Work item >>
Each record below needs to be retyped exactly.

Supplied information >>
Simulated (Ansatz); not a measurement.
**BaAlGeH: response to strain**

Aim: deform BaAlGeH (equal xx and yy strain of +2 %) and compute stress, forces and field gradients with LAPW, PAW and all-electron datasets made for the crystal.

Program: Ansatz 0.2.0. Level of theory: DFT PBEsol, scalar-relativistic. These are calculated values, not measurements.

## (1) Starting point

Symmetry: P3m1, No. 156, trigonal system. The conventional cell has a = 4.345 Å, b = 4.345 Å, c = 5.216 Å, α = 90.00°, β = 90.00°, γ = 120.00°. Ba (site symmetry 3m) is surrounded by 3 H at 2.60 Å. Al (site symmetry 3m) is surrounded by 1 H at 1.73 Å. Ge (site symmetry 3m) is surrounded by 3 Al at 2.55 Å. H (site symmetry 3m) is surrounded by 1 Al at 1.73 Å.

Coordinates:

Answer area >>
Simulated (Ansatz); not a measurement.
**BaAlGeH: response to strain**

Aim: deform BaAlGeH (equal xx and yy strain of +2 %) and compute stress, forces and field gradients with LAPW, PAW and all-electron datasets made for the crystal.

Program: Ansatz 0.2.0. Level of theory: DFT PBEsol, scalar-relativistic. These are calculated values, not measurements.

## (1) Starting point

Symmetry: P3m1, No. 156, trigonal system. The conventional cell has a = 4.345 Å, b = 4.345 Å, c = 5.216 Å, α = 90.00°, β = 90.00°, γ = 120.00°. Ba (site symmetry 3m) is surrounded by 3 H at 2.60 Å. Al (site symmetry 3m) is surrounded by 1 H at 1.73 Å. Ge (site symmetry 3m) is surrounded by 3 Al at 2.55 Å. H (site symmetry 3m) is surrounded by 1 Al at 1.73 Å.

Coordinates:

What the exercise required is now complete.